Work instruction:
Look below for the line holding "The starting structure" and the line holding "These pictures come from the run below.". Transcribe exactly those lines and all lines between them, nothing more.

Input data:
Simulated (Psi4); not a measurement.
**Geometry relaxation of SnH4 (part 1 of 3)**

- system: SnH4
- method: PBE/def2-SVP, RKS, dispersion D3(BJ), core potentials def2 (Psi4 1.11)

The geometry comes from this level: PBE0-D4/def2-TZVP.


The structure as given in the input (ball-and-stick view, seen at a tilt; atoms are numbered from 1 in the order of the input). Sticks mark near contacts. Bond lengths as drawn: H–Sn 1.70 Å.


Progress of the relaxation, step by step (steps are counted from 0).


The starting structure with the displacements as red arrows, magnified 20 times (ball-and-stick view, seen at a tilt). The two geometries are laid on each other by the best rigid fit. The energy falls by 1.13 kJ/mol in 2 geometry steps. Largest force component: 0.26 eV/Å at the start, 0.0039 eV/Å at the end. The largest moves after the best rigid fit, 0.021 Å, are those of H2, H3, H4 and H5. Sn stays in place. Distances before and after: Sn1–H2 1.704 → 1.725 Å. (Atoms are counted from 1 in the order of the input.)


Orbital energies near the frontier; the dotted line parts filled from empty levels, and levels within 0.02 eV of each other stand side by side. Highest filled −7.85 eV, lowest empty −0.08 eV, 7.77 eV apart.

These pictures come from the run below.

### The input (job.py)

Exercise output:
The starting structure with the displacements as red arrows, magnified 20 times (ball-and-stick view, seen at a tilt). The two geometries are laid on each other by the best rigid fit. The energy falls by 1.13 kJ/mol in 2 geometry steps. Largest force component: 0.26 eV/Å at the start, 0.0039 eV/Å at the end. The largest moves after the best rigid fit, 0.021 Å, are those of H2, H3, H4 and H5. Sn stays in place. Distances before and after: Sn1–H2 1.704 → 1.725 Å. (Atoms are counted from 1 in the order of the input.)


Orbital energies near the frontier; the dotted line parts filled from empty levels, and levels within 0.02 eV of each other stand side by side. Highest filled −7.85 eV, lowest empty −0.08 eV, 7.77 eV apart.

These pictures come from the run below.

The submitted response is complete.